## WORK INSTRUCTION
Copy the listing below line for line, starting at its first line and ending with the line that has "# Response to strain and stress in Fe" in it. Add nothing.

## SUPPLIED DATA
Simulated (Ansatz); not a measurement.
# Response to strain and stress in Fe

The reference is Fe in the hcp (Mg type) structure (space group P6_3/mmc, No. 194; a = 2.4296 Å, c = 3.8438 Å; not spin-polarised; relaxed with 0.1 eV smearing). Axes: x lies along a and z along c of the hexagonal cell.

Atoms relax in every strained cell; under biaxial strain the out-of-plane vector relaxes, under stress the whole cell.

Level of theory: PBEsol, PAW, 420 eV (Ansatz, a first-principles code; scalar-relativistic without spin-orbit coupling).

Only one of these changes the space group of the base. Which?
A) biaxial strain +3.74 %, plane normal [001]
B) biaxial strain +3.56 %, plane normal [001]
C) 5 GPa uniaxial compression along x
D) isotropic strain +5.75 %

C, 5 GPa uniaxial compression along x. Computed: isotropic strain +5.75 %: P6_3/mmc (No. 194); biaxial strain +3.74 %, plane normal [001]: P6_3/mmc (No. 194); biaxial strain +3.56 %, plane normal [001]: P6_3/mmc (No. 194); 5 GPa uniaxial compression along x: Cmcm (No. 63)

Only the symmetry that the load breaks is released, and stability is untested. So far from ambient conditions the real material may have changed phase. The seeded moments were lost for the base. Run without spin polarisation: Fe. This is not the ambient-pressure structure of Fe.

## EXERCISE SOLUTION
Simulated (Ansatz); not a measurement.
# Response to strain and stress in Fe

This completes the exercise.